**Dataset extract**
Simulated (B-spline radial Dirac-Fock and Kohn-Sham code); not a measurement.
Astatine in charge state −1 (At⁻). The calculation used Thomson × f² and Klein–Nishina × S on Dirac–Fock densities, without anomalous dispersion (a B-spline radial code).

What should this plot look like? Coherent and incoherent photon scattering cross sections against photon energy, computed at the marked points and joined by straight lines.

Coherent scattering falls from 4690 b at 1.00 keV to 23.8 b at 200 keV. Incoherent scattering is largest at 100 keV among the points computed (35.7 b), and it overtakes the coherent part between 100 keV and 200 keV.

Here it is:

**Work order**
All of the entries above need to be reproduced verbatim.

**Expected answer**
Simulated (B-spline radial Dirac-Fock and Kohn-Sham code); not a measurement.
Astatine in charge state −1 (At⁻). The calculation used Thomson × f² and Klein–Nishina × S on Dirac–Fock densities, without anomalous dispersion (a B-spline radial code).

What should this plot look like? Coherent and incoherent photon scattering cross sections against photon energy, computed at the marked points and joined by straight lines.

Coherent scattering falls from 4690 b at 1.00 keV to 23.8 b at 200 keV. Incoherent scattering is largest at 100 keV among the points computed (35.7 b), and it overtakes the coherent part between 100 keV and 200 keV.

Here it is:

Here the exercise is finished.